» **Action item**
Print nothing except the lines of the listing below from the line with "Task: Every element" to the line with "In this model", each exactly as written, both ends included.

*** Opening of Recorded data ***

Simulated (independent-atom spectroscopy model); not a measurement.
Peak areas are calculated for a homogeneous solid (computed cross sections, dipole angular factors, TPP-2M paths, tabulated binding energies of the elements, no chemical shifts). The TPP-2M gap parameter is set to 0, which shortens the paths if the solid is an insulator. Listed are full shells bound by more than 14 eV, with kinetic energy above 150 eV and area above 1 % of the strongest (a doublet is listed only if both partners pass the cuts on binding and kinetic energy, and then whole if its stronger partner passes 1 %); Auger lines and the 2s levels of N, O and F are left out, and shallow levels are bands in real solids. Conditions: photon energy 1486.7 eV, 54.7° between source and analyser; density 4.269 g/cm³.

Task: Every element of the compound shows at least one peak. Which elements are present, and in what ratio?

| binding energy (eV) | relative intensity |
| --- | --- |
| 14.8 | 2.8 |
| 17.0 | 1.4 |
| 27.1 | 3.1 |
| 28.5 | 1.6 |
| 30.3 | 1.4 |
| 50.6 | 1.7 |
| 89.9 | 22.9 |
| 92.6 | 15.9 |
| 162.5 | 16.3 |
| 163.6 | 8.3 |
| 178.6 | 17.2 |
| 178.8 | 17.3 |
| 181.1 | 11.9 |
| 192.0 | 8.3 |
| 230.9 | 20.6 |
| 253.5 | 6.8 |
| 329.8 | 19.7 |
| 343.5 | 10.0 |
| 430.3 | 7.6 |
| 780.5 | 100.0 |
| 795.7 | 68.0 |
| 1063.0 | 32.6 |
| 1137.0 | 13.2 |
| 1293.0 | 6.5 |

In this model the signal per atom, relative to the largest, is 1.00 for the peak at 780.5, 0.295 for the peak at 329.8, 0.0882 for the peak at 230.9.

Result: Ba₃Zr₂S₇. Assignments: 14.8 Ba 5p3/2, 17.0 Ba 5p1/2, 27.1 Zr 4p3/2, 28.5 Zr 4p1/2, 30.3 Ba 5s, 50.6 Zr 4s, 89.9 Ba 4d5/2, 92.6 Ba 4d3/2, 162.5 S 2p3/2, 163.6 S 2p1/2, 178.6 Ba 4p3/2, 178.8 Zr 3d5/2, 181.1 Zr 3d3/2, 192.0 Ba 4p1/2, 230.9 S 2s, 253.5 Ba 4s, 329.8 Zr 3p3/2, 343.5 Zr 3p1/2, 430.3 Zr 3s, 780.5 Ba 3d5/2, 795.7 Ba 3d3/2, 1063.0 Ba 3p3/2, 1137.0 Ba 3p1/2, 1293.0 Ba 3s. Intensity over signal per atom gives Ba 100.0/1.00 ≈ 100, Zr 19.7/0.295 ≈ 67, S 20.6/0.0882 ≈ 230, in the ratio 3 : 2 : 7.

*** Close of Recorded data ***

» **Your solution**
Task: Every element of the compound shows at least one peak. Which elements are present, and in what ratio?

| binding energy (eV) | relative intensity |
| --- | --- |
| 14.8 | 2.8 |
| 17.0 | 1.4 |
| 27.1 | 3.1 |
| 28.5 | 1.6 |
| 30.3 | 1.4 |
| 50.6 | 1.7 |
| 89.9 | 22.9 |
| 92.6 | 15.9 |
| 162.5 | 16.3 |
| 163.6 | 8.3 |
| 178.6 | 17.2 |
| 178.8 | 17.3 |
| 181.1 | 11.9 |
| 192.0 | 8.3 |
| 230.9 | 20.6 |
| 253.5 | 6.8 |
| 329.8 | 19.7 |
| 343.5 | 10.0 |
| 430.3 | 7.6 |
| 780.5 | 100.0 |
| 795.7 | 68.0 |
| 1063.0 | 32.6 |
| 1137.0 | 13.2 |
| 1293.0 | 6.5 |

In this model the signal per atom, relative to the largest, is 1.00 for the peak at 780.5, 0.295 for the peak at 329.8, 0.0882 for the peak at 230.9.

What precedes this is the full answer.